....

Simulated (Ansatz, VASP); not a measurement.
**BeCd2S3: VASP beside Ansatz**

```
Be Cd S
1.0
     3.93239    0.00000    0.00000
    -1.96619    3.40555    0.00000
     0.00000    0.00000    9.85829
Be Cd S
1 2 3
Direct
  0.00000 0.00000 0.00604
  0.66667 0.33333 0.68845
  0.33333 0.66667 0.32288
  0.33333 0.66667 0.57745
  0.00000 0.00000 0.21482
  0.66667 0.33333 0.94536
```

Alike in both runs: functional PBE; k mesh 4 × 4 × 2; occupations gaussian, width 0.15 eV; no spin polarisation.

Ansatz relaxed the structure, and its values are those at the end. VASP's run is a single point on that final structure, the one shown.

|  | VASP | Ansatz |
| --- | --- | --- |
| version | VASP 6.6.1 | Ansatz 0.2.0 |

....

### Work item
Every entry in the listing must be retyped exactly.

### Task output
Simulated (Ansatz, VASP); not a measurement.
**BeCd2S3: VASP beside Ansatz**

```
Be Cd S
1.0
     3.93239    0.00000    0.00000
    -1.96619    3.40555    0.00000
     0.00000    0.00000    9.85829
Be Cd S
1 2 3
Direct
  0.00000 0.00000 0.00604
  0.66667 0.33333 0.68845
  0.33333 0.66667 0.32288
  0.33333 0.66667 0.57745
  0.00000 0.00000 0.21482
  0.66667 0.33333 0.94536
```

Alike in both runs: functional PBE; k mesh 4 × 4 × 2; occupations gaussian, width 0.15 eV; no spin polarisation.

Ansatz relaxed the structure, and its values are those at the end. VASP's run is a single point on that final structure, the one shown.

|  | VASP | Ansatz |
| --- | --- | --- |
| version | VASP 6.6.1 | Ansatz 0.2.0 |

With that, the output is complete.